**ACTIVITY:** Exactly reproduce each of the entries shown below.

START EXCERPTED RECORDS
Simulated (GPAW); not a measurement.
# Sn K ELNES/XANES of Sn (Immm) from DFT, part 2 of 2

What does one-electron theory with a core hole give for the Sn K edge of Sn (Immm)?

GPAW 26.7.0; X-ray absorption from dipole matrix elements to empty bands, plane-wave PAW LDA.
END EXCERPTED RECORDS

**TASK RESPONSE:**
Simulated (GPAW); not a measurement.
# Sn K ELNES/XANES of Sn (Immm) from DFT, part 2 of 2

What does one-electron theory with a core hole give for the Sn K edge of Sn (Immm)?

GPAW 26.7.0; X-ray absorption from dipole matrix elements to empty bands, plane-wave PAW LDA.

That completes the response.